## Information given
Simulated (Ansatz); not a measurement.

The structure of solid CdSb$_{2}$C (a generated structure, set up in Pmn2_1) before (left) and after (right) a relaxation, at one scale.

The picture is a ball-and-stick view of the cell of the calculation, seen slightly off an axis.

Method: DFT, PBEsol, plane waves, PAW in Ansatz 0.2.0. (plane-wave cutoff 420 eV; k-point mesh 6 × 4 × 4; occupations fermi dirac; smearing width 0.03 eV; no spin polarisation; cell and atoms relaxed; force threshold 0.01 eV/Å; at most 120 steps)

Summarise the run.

## Work item
Line by line, the listing above is to be transcribed exactly.

## Answer section
Simulated (Ansatz); not a measurement.

The structure of solid CdSb$_{2}$C (a generated structure, set up in Pmn2_1) before (left) and after (right) a relaxation, at one scale.

The picture is a ball-and-stick view of the cell of the calculation, seen slightly off an axis.

Method: DFT, PBEsol, plane waves, PAW in Ansatz 0.2.0. (plane-wave cutoff 420 eV; k-point mesh 6 × 4 × 4; occupations fermi dirac; smearing width 0.03 eV; no spin polarisation; cell and atoms relaxed; force threshold 0.01 eV/Å; at most 120 steps)

Summarise the run.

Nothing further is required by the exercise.